Work item:
Copy each entry as written.

Supplied records:
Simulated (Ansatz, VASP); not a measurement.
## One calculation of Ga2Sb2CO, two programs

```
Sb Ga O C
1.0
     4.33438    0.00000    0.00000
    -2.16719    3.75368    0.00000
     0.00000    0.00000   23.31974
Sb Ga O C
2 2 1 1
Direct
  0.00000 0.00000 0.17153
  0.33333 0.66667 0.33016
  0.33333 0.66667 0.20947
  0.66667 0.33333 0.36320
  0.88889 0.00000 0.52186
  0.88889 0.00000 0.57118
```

Response:
Simulated (Ansatz, VASP); not a measurement.
## One calculation of Ga2Sb2CO, two programs

```
Sb Ga O C
1.0
     4.33438    0.00000    0.00000
    -2.16719    3.75368    0.00000
     0.00000    0.00000   23.31974
Sb Ga O C
2 2 1 1
Direct
  0.00000 0.00000 0.17153
  0.33333 0.66667 0.33016
  0.33333 0.66667 0.20947
  0.66667 0.33333 0.36320
  0.88889 0.00000 0.52186
  0.88889 0.00000 0.57118
```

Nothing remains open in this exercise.